__WORK REQUEST__:
From the listing below, set down exactly the lines between the one holding "All numbers below" and the one holding "the end point?**", inclusive. No other line is wanted.

======

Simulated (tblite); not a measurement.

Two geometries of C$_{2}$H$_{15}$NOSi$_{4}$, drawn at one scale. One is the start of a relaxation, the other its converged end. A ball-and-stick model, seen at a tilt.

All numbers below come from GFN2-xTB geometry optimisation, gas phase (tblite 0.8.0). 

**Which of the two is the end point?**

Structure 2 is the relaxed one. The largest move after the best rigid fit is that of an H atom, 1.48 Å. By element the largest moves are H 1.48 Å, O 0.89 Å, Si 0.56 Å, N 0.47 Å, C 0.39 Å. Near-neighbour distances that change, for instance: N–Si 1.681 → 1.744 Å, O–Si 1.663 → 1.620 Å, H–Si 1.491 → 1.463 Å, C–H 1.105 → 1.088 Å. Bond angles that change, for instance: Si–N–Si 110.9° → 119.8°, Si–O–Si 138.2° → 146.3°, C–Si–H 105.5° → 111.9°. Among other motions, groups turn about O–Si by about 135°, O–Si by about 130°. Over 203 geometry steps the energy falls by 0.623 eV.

======

__RESPONSE AREA__:
All numbers below come from GFN2-xTB geometry optimisation, gas phase (tblite 0.8.0). 

**Which of the two is the end point?**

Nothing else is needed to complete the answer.